> _WORK REQUEST_:
Below are some records; return all of them exactly as they are.

> _RECORD SET_:
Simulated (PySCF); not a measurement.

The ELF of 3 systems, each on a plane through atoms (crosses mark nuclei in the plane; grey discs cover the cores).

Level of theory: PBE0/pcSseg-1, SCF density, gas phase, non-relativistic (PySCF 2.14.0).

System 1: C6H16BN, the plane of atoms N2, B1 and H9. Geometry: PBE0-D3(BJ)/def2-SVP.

> _REPLY_:
Simulated (PySCF); not a measurement.

The ELF of 3 systems, each on a plane through atoms (crosses mark nuclei in the plane; grey discs cover the cores).

Level of theory: PBE0/pcSseg-1, SCF density, gas phase, non-relativistic (PySCF 2.14.0).

System 1: C6H16BN, the plane of atoms N2, B1 and H9. Geometry: PBE0-D3(BJ)/def2-SVP.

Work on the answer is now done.